[Start of section]

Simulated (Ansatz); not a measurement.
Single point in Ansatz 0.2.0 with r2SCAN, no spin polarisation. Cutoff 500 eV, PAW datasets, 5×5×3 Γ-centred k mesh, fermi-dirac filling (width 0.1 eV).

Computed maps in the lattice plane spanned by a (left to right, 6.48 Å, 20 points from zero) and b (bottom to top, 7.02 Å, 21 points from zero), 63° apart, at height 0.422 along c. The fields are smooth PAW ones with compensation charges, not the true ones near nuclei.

[End of section]

→ ASSIGNED TASK: Give back each record exactly, from the first line through the last.

→ EXERCISE OUTPUT:
Simulated (Ansatz); not a measurement.
Single point in Ansatz 0.2.0 with r2SCAN, no spin polarisation. Cutoff 500 eV, PAW datasets, 5×5×3 Γ-centred k mesh, fermi-dirac filling (width 0.1 eV).

Computed maps in the lattice plane spanned by a (left to right, 6.48 Å, 20 points from zero) and b (bottom to top, 7.02 Å, 21 points from zero), 63° apart, at height 0.422 along c. The fields are smooth PAW ones with compensation charges, not the true ones near nuclei.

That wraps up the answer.